-- Record extracts --
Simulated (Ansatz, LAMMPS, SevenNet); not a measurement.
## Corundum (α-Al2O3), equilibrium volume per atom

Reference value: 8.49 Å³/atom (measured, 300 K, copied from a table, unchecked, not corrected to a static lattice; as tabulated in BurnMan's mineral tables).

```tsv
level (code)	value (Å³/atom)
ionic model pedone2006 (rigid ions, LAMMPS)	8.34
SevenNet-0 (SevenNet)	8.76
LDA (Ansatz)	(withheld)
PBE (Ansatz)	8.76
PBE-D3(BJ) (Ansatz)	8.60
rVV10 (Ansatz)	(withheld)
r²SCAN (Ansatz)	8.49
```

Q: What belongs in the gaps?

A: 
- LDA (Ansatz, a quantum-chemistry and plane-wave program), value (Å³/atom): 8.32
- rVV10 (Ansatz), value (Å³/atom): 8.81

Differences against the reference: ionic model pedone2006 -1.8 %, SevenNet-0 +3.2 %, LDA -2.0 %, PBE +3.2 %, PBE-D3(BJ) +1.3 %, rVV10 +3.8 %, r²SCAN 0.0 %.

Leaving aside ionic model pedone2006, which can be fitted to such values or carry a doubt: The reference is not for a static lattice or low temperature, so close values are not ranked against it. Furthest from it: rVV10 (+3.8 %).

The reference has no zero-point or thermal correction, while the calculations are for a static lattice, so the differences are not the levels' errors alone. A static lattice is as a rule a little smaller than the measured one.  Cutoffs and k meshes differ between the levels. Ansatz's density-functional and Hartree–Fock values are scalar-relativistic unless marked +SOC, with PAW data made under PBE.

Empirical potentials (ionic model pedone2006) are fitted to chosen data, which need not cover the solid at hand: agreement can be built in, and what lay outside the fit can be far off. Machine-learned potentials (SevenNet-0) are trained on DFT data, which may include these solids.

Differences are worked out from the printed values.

-- Work task --
Repeat verbatim the opening run of entries, ending with the line that contains "Leaving aside ionic".

-- Expected answer --
Simulated (Ansatz, LAMMPS, SevenNet); not a measurement.
## Corundum (α-Al2O3), equilibrium volume per atom

Reference value: 8.49 Å³/atom (measured, 300 K, copied from a table, unchecked, not corrected to a static lattice; as tabulated in BurnMan's mineral tables).

```tsv
level (code)	value (Å³/atom)
ionic model pedone2006 (rigid ions, LAMMPS)	8.34
SevenNet-0 (SevenNet)	8.76
LDA (Ansatz)	(withheld)
PBE (Ansatz)	8.76
PBE-D3(BJ) (Ansatz)	8.60
rVV10 (Ansatz)	(withheld)
r²SCAN (Ansatz)	8.49
```

Q: What belongs in the gaps?

A: 
- LDA (Ansatz, a quantum-chemistry and plane-wave program), value (Å³/atom): 8.32
- rVV10 (Ansatz), value (Å³/atom): 8.81

Differences against the reference: ionic model pedone2006 -1.8 %, SevenNet-0 +3.2 %, LDA -2.0 %, PBE +3.2 %, PBE-D3(BJ) +1.3 %, rVV10 +3.8 %, r²SCAN 0.0 %.

Leaving aside ionic model pedone2006, which can be fitted to such values or carry a doubt: The reference is not for a static lattice or low temperature, so close values are not ranked against it. Furthest from it: rVV10 (+3.8 %).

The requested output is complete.